### [WORK REQUEST]
Repeat the data in full. Every line must match.

### [EXTRACTED INFORMATION]
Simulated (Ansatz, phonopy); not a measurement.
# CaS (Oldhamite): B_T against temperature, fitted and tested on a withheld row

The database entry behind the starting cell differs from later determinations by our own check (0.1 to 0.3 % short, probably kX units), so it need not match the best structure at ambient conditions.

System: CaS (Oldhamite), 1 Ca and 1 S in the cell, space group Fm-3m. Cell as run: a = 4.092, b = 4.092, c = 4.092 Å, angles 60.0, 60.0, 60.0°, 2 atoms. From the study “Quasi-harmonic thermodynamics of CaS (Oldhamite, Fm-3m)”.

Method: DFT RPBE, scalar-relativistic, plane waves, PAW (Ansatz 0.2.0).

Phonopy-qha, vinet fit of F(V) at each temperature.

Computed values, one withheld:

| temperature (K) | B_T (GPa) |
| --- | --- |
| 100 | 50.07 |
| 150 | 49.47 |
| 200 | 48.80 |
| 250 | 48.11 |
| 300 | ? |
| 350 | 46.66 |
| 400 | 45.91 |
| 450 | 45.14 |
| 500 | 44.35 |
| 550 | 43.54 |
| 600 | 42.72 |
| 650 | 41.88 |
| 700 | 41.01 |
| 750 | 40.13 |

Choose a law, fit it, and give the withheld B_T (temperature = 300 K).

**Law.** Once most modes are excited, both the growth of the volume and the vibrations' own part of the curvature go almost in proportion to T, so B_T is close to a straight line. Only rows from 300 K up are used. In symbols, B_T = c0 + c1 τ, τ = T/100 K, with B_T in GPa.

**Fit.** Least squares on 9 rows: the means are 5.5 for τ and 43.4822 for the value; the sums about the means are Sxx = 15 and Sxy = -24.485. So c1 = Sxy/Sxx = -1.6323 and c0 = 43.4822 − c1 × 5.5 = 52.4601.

### [TASK OUTPUT]
Simulated (Ansatz, phonopy); not a measurement.
# CaS (Oldhamite): B_T against temperature, fitted and tested on a withheld row

The database entry behind the starting cell differs from later determinations by our own check (0.1 to 0.3 % short, probably kX units), so it need not match the best structure at ambient conditions.

System: CaS (Oldhamite), 1 Ca and 1 S in the cell, space group Fm-3m. Cell as run: a = 4.092, b = 4.092, c = 4.092 Å, angles 60.0, 60.0, 60.0°, 2 atoms. From the study “Quasi-harmonic thermodynamics of CaS (Oldhamite, Fm-3m)”.

Method: DFT RPBE, scalar-relativistic, plane waves, PAW (Ansatz 0.2.0).

Phonopy-qha, vinet fit of F(V) at each temperature.

Computed values, one withheld:

| temperature (K) | B_T (GPa) |
| --- | --- |
| 100 | 50.07 |
| 150 | 49.47 |
| 200 | 48.80 |
| 250 | 48.11 |
| 300 | ? |
| 350 | 46.66 |
| 400 | 45.91 |
| 450 | 45.14 |
| 500 | 44.35 |
| 550 | 43.54 |
| 600 | 42.72 |
| 650 | 41.88 |
| 700 | 41.01 |
| 750 | 40.13 |

Choose a law, fit it, and give the withheld B_T (temperature = 300 K).

**Law.** Once most modes are excited, both the growth of the volume and the vibrations' own part of the curvature go almost in proportion to T, so B_T is close to a straight line. Only rows from 300 K up are used. In symbols, B_T = c0 + c1 τ, τ = T/100 K, with B_T in GPa.

**Fit.** Least squares on 9 rows: the means are 5.5 for τ and 43.4822 for the value; the sums about the means are Sxx = 15 and Sxy = -24.485. So c1 = Sxy/Sxx = -1.6323 and c0 = 43.4822 − c1 × 5.5 = 52.4601.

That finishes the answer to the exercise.